**WORK ITEM**
Give back the whole listing exactly as shown.

DATA EXCERPTS: Begin
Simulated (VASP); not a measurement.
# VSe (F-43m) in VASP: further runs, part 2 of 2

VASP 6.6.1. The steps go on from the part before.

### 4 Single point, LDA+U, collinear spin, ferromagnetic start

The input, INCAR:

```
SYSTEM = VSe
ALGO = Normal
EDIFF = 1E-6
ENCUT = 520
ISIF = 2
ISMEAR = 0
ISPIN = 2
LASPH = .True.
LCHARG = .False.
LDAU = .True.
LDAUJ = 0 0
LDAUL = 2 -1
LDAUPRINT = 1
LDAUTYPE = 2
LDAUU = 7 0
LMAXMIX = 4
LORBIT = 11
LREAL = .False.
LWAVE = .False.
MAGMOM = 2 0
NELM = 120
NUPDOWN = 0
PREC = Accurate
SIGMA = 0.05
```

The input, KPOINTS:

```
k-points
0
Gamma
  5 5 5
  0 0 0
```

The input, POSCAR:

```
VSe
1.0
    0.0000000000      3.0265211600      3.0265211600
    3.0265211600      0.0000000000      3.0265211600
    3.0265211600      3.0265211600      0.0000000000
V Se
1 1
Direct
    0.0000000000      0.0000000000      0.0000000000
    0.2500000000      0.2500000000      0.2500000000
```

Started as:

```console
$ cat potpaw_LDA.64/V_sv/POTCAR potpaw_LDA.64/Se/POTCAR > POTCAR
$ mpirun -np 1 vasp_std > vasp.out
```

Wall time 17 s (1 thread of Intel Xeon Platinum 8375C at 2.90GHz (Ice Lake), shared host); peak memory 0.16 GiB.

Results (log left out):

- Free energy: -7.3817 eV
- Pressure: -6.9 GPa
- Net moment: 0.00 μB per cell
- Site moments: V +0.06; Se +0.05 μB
DATA EXCERPTS: End

**EXPECTED ANSWER**
Simulated (VASP); not a measurement.
# VSe (F-43m) in VASP: further runs, part 2 of 2

VASP 6.6.1. The steps go on from the part before.

### 4 Single point, LDA+U, collinear spin, ferromagnetic start

The input, INCAR:

```
SYSTEM = VSe
ALGO = Normal
EDIFF = 1E-6
ENCUT = 520
ISIF = 2
ISMEAR = 0
ISPIN = 2
LASPH = .True.
LCHARG = .False.
LDAU = .True.
LDAUJ = 0 0
LDAUL = 2 -1
LDAUPRINT = 1
LDAUTYPE = 2
LDAUU = 7 0
LMAXMIX = 4
LORBIT = 11
LREAL = .False.
LWAVE = .False.
MAGMOM = 2 0
NELM = 120
NUPDOWN = 0
PREC = Accurate
SIGMA = 0.05
```

The input, KPOINTS:

```
k-points
0
Gamma
  5 5 5
  0 0 0
```

The input, POSCAR:

```
VSe
1.0
    0.0000000000      3.0265211600      3.0265211600
    3.0265211600      0.0000000000      3.0265211600
    3.0265211600      3.0265211600      0.0000000000
V Se
1 1
Direct
    0.0000000000      0.0000000000      0.0000000000
    0.2500000000      0.2500000000      0.2500000000
```

Started as:

```console
$ cat potpaw_LDA.64/V_sv/POTCAR potpaw_LDA.64/Se/POTCAR > POTCAR
$ mpirun -np 1 vasp_std > vasp.out
```

Wall time 17 s (1 thread of Intel Xeon Platinum 8375C at 2.90GHz (Ice Lake), shared host); peak memory 0.16 GiB.

Results (log left out):

- Free energy: -7.3817 eV
- Pressure: -6.9 GPa
- Net moment: 0.00 μB per cell
- Site moments: V +0.06; Se +0.05 μB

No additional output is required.